## Brief
Reproduce the listing below exactly, from its first line down to and including the line with "A perfectly stirred".

## Data excerpts
Content starts

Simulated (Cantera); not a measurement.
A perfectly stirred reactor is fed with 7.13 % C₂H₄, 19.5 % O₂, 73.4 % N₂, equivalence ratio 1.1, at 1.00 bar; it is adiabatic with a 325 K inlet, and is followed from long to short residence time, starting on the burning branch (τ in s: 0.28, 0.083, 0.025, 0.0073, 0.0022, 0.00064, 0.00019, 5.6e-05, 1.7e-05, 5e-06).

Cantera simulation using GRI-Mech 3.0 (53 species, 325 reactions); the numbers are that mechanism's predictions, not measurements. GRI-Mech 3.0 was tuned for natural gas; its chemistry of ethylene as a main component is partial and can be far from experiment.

Content ends

## Written response
Simulated (Cantera); not a measurement.
A perfectly stirred reactor is fed with 7.13 % C₂H₄, 19.5 % O₂, 73.4 % N₂, equivalence ratio 1.1, at 1.00 bar; it is adiabatic with a 325 K inlet, and is followed from long to short residence time, starting on the burning branch (τ in s: 0.28, 0.083, 0.025, 0.0073, 0.0022, 0.00064, 0.00019, 5.6e-05, 1.7e-05, 5e-06).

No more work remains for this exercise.